#### Required action:
Print every line of the listing below, starting with the line that holds "### Step 1. Starting point" and going on through the line that holds "The cell comes", both included, and print nothing else.

BEGIN Data listing
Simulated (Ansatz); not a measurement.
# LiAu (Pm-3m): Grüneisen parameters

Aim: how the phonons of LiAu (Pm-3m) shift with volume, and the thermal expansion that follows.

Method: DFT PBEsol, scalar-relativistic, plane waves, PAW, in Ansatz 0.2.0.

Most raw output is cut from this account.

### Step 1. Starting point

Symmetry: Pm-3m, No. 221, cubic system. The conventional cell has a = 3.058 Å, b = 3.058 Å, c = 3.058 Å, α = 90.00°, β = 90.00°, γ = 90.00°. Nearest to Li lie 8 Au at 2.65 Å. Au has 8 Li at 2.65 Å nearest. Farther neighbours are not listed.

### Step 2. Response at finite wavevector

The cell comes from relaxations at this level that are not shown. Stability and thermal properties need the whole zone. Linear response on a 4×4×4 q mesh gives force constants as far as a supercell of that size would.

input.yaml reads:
END Data listing

#### Answer box:
### Step 1. Starting point

Symmetry: Pm-3m, No. 221, cubic system. The conventional cell has a = 3.058 Å, b = 3.058 Å, c = 3.058 Å, α = 90.00°, β = 90.00°, γ = 90.00°. Nearest to Li lie 8 Au at 2.65 Å. Au has 8 Li at 2.65 Å nearest. Farther neighbours are not listed.

### Step 2. Response at finite wavevector

The cell comes from relaxations at this level that are not shown. Stability and thermal properties need the whole zone. Linear response on a 4×4×4 q mesh gives force constants as far as a supercell of that size would.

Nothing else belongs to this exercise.